> [Work task]: Counting the line with "A CHGNet melt-quench" as the last one, copy out the lines of the data exactly from the first onward.

> [Dataset excerpts]:
· · · · · · ·

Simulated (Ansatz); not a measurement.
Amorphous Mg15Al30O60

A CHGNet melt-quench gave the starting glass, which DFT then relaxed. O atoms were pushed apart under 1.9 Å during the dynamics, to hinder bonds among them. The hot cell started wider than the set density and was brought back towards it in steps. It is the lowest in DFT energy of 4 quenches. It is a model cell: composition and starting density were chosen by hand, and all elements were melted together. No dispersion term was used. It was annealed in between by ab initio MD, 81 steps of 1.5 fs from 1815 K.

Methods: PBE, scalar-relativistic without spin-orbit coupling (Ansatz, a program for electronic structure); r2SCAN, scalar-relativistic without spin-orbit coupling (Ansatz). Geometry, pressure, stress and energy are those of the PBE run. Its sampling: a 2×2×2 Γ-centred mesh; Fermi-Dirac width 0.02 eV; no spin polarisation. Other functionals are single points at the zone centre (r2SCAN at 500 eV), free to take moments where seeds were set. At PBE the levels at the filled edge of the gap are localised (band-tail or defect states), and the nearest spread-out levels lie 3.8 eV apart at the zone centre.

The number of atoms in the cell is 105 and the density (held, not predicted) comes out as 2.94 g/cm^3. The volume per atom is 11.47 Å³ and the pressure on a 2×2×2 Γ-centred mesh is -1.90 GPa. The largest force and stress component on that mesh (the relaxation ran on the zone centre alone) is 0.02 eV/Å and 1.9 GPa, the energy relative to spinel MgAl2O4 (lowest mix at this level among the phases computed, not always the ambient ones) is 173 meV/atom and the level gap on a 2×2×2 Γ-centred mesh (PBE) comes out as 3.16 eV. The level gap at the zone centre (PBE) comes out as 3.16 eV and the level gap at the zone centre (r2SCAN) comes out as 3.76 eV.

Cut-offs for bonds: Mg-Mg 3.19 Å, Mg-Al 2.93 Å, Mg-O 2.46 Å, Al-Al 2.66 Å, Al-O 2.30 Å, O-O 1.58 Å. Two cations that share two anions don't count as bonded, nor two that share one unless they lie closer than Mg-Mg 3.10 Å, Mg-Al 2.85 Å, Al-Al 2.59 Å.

· · · · · · ·

> [Task solution]:
Simulated (Ansatz); not a measurement.
Amorphous Mg15Al30O60

A CHGNet melt-quench gave the starting glass, which DFT then relaxed. O atoms were pushed apart under 1.9 Å during the dynamics, to hinder bonds among them. The hot cell started wider than the set density and was brought back towards it in steps. It is the lowest in DFT energy of 4 quenches. It is a model cell: composition and starting density were chosen by hand, and all elements were melted together. No dispersion term was used. It was annealed in between by ab initio MD, 81 steps of 1.5 fs from 1815 K.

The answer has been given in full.